* _Required action_
Return the data below in full. Keep each character unchanged.

* _Supplied records_
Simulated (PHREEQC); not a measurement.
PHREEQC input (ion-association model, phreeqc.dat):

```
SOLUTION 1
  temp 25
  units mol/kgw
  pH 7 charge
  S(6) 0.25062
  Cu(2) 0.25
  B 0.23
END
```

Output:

* _Exercise response_
Simulated (PHREEQC); not a measurement.
PHREEQC input (ion-association model, phreeqc.dat):

```
SOLUTION 1
  temp 25
  units mol/kgw
  pH 7 charge
  S(6) 0.25062
  Cu(2) 0.25
  B 0.23
END
```

Output:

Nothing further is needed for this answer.